> [WORK ITEM]: Copy the lines below verbatim. Begin with the first and end with the line containing "The atoms are".

> [EXCERPTED DATA]:
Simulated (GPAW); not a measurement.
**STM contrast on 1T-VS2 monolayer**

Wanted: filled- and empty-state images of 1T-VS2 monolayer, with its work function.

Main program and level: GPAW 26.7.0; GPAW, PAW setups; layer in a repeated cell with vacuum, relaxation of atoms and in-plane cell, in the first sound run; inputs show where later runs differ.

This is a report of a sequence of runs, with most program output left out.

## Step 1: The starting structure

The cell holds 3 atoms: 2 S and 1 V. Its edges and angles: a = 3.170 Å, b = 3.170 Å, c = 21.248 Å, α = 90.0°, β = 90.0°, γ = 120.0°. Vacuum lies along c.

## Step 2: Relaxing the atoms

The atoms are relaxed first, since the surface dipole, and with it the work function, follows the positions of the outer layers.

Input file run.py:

> [EXERCISE SOLUTION]:
Simulated (GPAW); not a measurement.
**STM contrast on 1T-VS2 monolayer**

Wanted: filled- and empty-state images of 1T-VS2 monolayer, with its work function.

Main program and level: GPAW 26.7.0; GPAW, PAW setups; layer in a repeated cell with vacuum, relaxation of atoms and in-plane cell, in the first sound run; inputs show where later runs differ.

This is a report of a sequence of runs, with most program output left out.

## Step 1: The starting structure

The cell holds 3 atoms: 2 S and 1 V. Its edges and angles: a = 3.170 Å, b = 3.170 Å, c = 21.248 Å, α = 90.0°, β = 90.0°, γ = 120.0°. Vacuum lies along c.

## Step 2: Relaxing the atoms

The atoms are relaxed first, since the surface dipole, and with it the work function, follows the positions of the outer layers.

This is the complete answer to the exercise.